## Assignment
From the very first line down to the line containing "The structure is", write out the material exactly as it appears, and no more.

START Supplied data

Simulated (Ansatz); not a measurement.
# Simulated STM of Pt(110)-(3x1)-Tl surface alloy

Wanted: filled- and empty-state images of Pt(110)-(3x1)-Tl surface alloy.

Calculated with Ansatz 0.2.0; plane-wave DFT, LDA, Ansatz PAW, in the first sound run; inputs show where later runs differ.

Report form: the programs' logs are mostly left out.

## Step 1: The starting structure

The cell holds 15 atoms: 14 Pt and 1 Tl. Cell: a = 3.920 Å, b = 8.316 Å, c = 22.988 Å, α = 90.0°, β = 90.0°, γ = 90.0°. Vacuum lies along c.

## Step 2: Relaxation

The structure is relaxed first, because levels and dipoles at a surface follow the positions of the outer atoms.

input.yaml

END Supplied data

## Response area
Simulated (Ansatz); not a measurement.
# Simulated STM of Pt(110)-(3x1)-Tl surface alloy

Wanted: filled- and empty-state images of Pt(110)-(3x1)-Tl surface alloy.

Calculated with Ansatz 0.2.0; plane-wave DFT, LDA, Ansatz PAW, in the first sound run; inputs show where later runs differ.

Report form: the programs' logs are mostly left out.

## Step 1: The starting structure

The cell holds 15 atoms: 14 Pt and 1 Tl. Cell: a = 3.920 Å, b = 8.316 Å, c = 22.988 Å, α = 90.0°, β = 90.0°, γ = 90.0°. Vacuum lies along c.

## Step 2: Relaxation

The structure is relaxed first, because levels and dipoles at a surface follow the positions of the outer atoms.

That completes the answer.